Data listing ▸
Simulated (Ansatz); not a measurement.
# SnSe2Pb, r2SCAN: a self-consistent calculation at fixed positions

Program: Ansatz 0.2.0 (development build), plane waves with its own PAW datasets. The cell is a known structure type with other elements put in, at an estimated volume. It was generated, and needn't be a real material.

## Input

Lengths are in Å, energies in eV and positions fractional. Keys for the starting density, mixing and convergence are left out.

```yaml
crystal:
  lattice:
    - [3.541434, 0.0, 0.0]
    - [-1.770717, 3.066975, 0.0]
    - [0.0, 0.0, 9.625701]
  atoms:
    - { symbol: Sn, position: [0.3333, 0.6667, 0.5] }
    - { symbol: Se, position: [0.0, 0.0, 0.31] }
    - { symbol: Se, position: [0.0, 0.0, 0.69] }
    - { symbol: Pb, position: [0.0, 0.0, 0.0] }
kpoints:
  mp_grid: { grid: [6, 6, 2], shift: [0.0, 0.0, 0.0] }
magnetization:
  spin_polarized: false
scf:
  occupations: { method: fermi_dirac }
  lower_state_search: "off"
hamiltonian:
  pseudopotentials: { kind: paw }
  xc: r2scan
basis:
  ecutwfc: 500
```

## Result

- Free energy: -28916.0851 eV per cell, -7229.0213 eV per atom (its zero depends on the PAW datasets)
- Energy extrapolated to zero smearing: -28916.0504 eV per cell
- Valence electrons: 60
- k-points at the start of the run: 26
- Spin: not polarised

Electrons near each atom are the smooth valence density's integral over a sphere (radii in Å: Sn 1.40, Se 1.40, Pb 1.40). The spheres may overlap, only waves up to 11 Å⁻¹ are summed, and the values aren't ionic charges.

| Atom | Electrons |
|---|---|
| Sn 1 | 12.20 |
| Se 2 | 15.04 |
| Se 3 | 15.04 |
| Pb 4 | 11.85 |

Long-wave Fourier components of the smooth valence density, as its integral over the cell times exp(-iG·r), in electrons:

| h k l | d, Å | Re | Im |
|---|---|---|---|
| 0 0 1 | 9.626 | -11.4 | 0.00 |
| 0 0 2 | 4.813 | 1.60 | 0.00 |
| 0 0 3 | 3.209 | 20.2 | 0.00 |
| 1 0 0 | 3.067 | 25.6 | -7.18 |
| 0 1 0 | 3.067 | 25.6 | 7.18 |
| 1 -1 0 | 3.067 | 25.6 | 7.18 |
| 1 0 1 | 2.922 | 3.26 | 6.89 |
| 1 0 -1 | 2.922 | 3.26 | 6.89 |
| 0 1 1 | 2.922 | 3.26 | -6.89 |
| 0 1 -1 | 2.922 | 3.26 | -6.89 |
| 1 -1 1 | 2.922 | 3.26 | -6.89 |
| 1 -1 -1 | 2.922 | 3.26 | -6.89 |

Work item ▸ From the listing above, repeat exactly the lines starting at the line that includes "3 | 15.04 |" and ending at the line that includes "20.2 | 0.00 |", with nothing outside that span.

Task answer ▸
| Se 3 | 15.04 |
| Pb 4 | 11.85 |

Long-wave Fourier components of the smooth valence density, as its integral over the cell times exp(-iG·r), in electrons:

| h k l | d, Å | Re | Im |
|---|---|---|---|
| 0 0 1 | 9.626 | -11.4 | 0.00 |
| 0 0 2 | 4.813 | 1.60 | 0.00 |
| 0 0 3 | 3.209 | 20.2 | 0.00 |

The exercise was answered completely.